** Provided records follows **
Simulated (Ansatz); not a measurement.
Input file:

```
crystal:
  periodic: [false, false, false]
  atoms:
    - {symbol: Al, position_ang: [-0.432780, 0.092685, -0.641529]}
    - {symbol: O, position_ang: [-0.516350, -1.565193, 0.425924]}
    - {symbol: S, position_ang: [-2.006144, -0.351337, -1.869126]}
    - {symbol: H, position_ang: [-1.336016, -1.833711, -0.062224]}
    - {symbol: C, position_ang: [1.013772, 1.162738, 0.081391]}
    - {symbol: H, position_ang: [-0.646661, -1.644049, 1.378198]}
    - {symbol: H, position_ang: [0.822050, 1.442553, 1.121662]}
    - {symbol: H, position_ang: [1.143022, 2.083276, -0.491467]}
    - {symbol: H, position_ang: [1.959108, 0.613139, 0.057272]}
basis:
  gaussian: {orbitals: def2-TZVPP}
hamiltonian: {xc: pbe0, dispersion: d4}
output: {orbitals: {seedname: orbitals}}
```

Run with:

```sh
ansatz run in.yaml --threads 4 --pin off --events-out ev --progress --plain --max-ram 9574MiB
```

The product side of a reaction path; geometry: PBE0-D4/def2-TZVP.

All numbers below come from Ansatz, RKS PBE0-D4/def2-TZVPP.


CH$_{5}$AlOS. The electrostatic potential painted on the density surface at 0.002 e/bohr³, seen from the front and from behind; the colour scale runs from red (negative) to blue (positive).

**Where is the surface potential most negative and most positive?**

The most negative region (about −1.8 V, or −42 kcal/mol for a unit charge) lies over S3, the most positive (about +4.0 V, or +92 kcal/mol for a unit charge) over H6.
** End of Provided records **

* Requirement *
In the entries above, restate word for word the lines between the one holding "The product side" and the one holding "and most positive?**", inclusive, and nothing besides.

* Exercise response *
The product side of a reaction path; geometry: PBE0-D4/def2-TZVP.

All numbers below come from Ansatz, RKS PBE0-D4/def2-TZVPP.


CH$_{5}$AlOS. The electrostatic potential painted on the density surface at 0.002 e/bohr³, seen from the front and from behind; the colour scale runs from red (negative) to blue (positive).

**Where is the surface potential most negative and most positive?**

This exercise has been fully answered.